--- Action item ---
The records should be restated exactly from their first line through the line with "500 | 1100 |" in it.

--- Given data ---
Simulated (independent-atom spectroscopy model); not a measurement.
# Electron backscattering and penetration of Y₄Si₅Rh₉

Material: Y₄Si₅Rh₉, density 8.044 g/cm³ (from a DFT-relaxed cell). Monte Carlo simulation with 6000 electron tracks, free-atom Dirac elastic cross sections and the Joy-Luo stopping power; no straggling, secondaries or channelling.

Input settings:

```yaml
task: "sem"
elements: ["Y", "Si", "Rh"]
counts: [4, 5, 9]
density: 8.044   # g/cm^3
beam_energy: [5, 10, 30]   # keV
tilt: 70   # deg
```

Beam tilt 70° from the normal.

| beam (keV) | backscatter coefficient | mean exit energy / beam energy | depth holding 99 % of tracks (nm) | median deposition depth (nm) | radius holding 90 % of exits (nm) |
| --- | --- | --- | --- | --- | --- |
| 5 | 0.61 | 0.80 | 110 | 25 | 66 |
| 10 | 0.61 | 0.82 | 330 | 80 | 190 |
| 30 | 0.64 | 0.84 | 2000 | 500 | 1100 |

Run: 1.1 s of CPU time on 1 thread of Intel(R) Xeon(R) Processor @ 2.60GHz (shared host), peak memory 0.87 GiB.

--- Solution ---
Simulated (independent-atom spectroscopy model); not a measurement.
# Electron backscattering and penetration of Y₄Si₅Rh₉

Material: Y₄Si₅Rh₉, density 8.044 g/cm³ (from a DFT-relaxed cell). Monte Carlo simulation with 6000 electron tracks, free-atom Dirac elastic cross sections and the Joy-Luo stopping power; no straggling, secondaries or channelling.

Input settings:

```yaml
task: "sem"
elements: ["Y", "Si", "Rh"]
counts: [4, 5, 9]
density: 8.044   # g/cm^3
beam_energy: [5, 10, 30]   # keV
tilt: 70   # deg
```

Beam tilt 70° from the normal.

| beam (keV) | backscatter coefficient | mean exit energy / beam energy | depth holding 99 % of tracks (nm) | median deposition depth (nm) | radius holding 90 % of exits (nm) |
| --- | --- | --- | --- | --- | --- |
| 5 | 0.61 | 0.80 | 110 | 25 | 66 |
| 10 | 0.61 | 0.82 | 330 | 80 | 190 |
| 30 | 0.64 | 0.84 | 2000 | 500 | 1100 |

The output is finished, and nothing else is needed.